**RECORD SET:**
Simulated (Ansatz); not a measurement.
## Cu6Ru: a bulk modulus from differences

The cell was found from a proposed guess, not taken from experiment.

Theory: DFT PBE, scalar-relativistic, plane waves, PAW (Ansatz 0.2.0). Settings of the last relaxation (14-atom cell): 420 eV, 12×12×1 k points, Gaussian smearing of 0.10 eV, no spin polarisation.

**TASK ITEM:** Every record above is to be copied out exactly.

**YOUR SOLUTION:**
Simulated (Ansatz); not a measurement.
## Cu6Ru: a bulk modulus from differences

The cell was found from a proposed guess, not taken from experiment.

Theory: DFT PBE, scalar-relativistic, plane waves, PAW (Ansatz 0.2.0). Settings of the last relaxation (14-atom cell): 420 eV, 12×12×1 k points, Gaussian smearing of 0.10 eV, no spin polarisation.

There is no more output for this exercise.